▶ _ACTIVITY_
From the top of the records below down to the line containing "Method: DFT PBE, scalar-relativistic, plane", reproduce every line exactly.

▶ _EXERCISE DATA_
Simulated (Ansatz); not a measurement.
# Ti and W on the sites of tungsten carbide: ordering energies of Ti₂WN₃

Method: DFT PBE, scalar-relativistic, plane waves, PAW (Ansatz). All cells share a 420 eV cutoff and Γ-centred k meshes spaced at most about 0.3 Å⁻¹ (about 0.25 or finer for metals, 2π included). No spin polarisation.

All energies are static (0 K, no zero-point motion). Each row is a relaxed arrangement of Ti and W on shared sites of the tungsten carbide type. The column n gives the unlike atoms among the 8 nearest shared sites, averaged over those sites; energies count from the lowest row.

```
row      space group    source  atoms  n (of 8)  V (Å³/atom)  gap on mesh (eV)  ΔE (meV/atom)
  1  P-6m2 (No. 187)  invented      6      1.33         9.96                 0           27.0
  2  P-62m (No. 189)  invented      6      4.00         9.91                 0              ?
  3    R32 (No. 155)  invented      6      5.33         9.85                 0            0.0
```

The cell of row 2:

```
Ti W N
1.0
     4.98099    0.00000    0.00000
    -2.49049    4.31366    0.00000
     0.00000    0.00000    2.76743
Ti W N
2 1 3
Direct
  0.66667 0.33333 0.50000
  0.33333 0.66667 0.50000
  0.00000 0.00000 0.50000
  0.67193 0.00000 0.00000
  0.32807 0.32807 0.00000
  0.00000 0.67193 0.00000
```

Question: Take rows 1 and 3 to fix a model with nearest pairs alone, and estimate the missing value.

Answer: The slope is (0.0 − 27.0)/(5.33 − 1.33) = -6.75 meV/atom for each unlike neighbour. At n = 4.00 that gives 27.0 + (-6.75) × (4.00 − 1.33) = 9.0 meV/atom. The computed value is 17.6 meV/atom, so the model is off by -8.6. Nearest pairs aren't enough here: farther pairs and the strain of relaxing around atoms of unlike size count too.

▶ _EXERCISE RESULT_
Simulated (Ansatz); not a measurement.
# Ti and W on the sites of tungsten carbide: ordering energies of Ti₂WN₃

Method: DFT PBE, scalar-relativistic, plane waves, PAW (Ansatz). All cells share a 420 eV cutoff and Γ-centred k meshes spaced at most about 0.3 Å⁻¹ (about 0.25 or finer for metals, 2π included). No spin polarisation.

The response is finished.